ACTION ITEM ▸ Take the records below from their first line to the line with "2-methoxyethanol, C3H8O2, numbered", and restate those lines word for word.

GIVEN INFORMATION ▸

= Beginning of Section =

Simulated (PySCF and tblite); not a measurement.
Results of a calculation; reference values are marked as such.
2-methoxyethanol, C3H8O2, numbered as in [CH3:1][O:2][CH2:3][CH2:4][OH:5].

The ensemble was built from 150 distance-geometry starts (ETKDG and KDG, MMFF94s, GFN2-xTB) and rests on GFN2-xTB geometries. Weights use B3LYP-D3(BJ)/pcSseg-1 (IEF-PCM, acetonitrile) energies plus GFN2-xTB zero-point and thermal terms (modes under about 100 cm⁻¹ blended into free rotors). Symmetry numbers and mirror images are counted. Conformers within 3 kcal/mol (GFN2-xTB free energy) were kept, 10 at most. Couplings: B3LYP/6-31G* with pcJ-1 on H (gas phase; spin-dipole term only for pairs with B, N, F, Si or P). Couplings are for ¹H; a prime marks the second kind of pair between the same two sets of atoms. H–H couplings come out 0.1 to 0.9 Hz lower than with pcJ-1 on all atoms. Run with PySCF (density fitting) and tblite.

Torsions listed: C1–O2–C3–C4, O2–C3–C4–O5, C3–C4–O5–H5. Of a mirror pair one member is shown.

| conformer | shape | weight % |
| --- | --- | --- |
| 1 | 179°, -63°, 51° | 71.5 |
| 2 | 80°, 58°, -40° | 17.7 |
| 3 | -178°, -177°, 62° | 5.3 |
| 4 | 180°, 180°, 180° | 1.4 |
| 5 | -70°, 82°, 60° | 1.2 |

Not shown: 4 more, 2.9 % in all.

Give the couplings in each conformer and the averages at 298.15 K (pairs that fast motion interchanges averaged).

= End of Section =

ANSWER SPACE ▸
Simulated (PySCF and tblite); not a measurement.
Results of a calculation; reference values are marked as such.
2-methoxyethanol, C3H8O2, numbered as in [CH3:1][O:2][CH2:3][CH2:4][OH:5].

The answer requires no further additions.